_ _ _ _

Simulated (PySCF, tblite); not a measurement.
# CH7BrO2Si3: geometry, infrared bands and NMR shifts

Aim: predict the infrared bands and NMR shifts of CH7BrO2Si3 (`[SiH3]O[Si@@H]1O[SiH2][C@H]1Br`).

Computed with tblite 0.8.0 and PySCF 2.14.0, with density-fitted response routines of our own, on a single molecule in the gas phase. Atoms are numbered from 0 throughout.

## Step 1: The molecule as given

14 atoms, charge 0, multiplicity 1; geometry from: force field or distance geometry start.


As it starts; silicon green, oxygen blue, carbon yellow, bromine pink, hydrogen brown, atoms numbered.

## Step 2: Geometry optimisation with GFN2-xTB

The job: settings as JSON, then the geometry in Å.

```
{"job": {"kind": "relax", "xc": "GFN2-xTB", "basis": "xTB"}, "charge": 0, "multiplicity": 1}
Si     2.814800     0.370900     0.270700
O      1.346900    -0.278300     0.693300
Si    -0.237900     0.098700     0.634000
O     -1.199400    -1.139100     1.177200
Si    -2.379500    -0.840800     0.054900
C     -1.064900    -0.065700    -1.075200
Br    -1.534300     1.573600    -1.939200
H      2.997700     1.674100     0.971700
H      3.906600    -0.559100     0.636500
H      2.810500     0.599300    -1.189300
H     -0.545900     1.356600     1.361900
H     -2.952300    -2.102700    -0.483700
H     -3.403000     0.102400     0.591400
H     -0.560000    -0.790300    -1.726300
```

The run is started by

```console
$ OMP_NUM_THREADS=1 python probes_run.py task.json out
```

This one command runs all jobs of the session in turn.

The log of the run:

_ _ _ _

REQUIRED ACTION – The answer should consist solely of the lines from the first line above through the one with "As it starts;", both included, repeated exactly.

EXERCISE SOLUTION –
Simulated (PySCF, tblite); not a measurement.
# CH7BrO2Si3: geometry, infrared bands and NMR shifts

Aim: predict the infrared bands and NMR shifts of CH7BrO2Si3 (`[SiH3]O[Si@@H]1O[SiH2][C@H]1Br`).

Computed with tblite 0.8.0 and PySCF 2.14.0, with density-fitted response routines of our own, on a single molecule in the gas phase. Atoms are numbered from 0 throughout.

## Step 1: The molecule as given

14 atoms, charge 0, multiplicity 1; geometry from: force field or distance geometry start.


As it starts; silicon green, oxygen blue, carbon yellow, bromine pink, hydrogen brown, atoms numbered.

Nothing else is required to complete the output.